Data excerpts |
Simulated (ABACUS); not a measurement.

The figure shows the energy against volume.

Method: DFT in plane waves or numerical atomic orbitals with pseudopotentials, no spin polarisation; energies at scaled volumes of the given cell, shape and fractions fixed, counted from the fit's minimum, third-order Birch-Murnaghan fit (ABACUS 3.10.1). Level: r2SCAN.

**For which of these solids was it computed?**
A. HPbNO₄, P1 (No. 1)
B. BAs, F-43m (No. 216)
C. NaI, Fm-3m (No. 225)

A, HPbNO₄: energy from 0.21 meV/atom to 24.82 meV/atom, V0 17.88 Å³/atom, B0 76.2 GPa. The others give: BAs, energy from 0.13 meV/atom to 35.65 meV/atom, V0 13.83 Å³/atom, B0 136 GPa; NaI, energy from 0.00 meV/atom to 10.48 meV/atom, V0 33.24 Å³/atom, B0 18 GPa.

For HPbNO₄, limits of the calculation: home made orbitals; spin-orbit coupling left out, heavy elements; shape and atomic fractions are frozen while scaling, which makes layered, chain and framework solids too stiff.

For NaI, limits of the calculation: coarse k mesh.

Assignment | All of the material should be duplicated exactly.

Exercise output |
Simulated (ABACUS); not a measurement.

The figure shows the energy against volume.

Method: DFT in plane waves or numerical atomic orbitals with pseudopotentials, no spin polarisation; energies at scaled volumes of the given cell, shape and fractions fixed, counted from the fit's minimum, third-order Birch-Murnaghan fit (ABACUS 3.10.1). Level: r2SCAN.

**For which of these solids was it computed?**
A. HPbNO₄, P1 (No. 1)
B. BAs, F-43m (No. 216)
C. NaI, Fm-3m (No. 225)

A, HPbNO₄: energy from 0.21 meV/atom to 24.82 meV/atom, V0 17.88 Å³/atom, B0 76.2 GPa. The others give: BAs, energy from 0.13 meV/atom to 35.65 meV/atom, V0 13.83 Å³/atom, B0 136 GPa; NaI, energy from 0.00 meV/atom to 10.48 meV/atom, V0 33.24 Å³/atom, B0 18 GPa.

For HPbNO₄, limits of the calculation: home made orbitals; spin-orbit coupling left out, heavy elements; shape and atomic fractions are frozen while scaling, which makes layered, chain and framework solids too stiff.

For NaI, limits of the calculation: coarse k mesh.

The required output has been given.